[Brief]
Only the lines from the start of the entries up to and including the line with "Around each Y" should be written out, exactly as they stand.

[Entries shown]
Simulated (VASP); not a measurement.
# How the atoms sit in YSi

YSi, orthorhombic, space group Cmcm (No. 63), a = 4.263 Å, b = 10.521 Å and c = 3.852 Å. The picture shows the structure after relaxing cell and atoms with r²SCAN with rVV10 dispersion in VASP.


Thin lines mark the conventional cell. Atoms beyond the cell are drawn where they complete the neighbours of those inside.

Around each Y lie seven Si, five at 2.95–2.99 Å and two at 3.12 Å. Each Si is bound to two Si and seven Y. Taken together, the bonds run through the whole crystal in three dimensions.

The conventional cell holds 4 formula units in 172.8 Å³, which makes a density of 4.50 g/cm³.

[Written reply]
Simulated (VASP); not a measurement.
# How the atoms sit in YSi

YSi, orthorhombic, space group Cmcm (No. 63), a = 4.263 Å, b = 10.521 Å and c = 3.852 Å. The picture shows the structure after relaxing cell and atoms with r²SCAN with rVV10 dispersion in VASP.


Thin lines mark the conventional cell. Atoms beyond the cell are drawn where they complete the neighbours of those inside.

Around each Y lie seven Si, five at 2.95–2.99 Å and two at 3.12 Å. Each Si is bound to two Si and seven Y. Taken together, the bonds run through the whole crystal in three dimensions.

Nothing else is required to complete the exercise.